[[ Supplied data open ]]
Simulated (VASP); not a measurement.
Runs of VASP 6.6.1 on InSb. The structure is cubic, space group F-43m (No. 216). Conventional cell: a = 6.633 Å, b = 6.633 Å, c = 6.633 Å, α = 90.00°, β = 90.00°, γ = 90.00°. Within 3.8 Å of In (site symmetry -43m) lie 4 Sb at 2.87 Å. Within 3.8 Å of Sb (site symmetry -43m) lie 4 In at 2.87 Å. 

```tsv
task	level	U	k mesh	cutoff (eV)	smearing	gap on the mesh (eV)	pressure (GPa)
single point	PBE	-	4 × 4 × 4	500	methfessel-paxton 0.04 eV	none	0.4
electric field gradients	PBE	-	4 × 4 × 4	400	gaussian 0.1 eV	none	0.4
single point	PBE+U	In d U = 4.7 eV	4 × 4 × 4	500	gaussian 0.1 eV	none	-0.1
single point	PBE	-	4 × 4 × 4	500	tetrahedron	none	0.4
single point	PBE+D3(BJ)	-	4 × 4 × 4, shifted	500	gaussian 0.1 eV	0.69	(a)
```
[[ Supplied data closed ]]

What is needed is an exact restatement of every record above.

Expected answer =
Simulated (VASP); not a measurement.
Runs of VASP 6.6.1 on InSb. The structure is cubic, space group F-43m (No. 216). Conventional cell: a = 6.633 Å, b = 6.633 Å, c = 6.633 Å, α = 90.00°, β = 90.00°, γ = 90.00°. Within 3.8 Å of In (site symmetry -43m) lie 4 Sb at 2.87 Å. Within 3.8 Å of Sb (site symmetry -43m) lie 4 In at 2.87 Å. 

```tsv
task	level	U	k mesh	cutoff (eV)	smearing	gap on the mesh (eV)	pressure (GPa)
single point	PBE	-	4 × 4 × 4	500	methfessel-paxton 0.04 eV	none	0.4
electric field gradients	PBE	-	4 × 4 × 4	400	gaussian 0.1 eV	none	0.4
single point	PBE+U	In d U = 4.7 eV	4 × 4 × 4	500	gaussian 0.1 eV	none	-0.1
single point	PBE	-	4 × 4 × 4	500	tetrahedron	none	0.4
single point	PBE+D3(BJ)	-	4 × 4 × 4, shifted	500	gaussian 0.1 eV	0.69	(a)
```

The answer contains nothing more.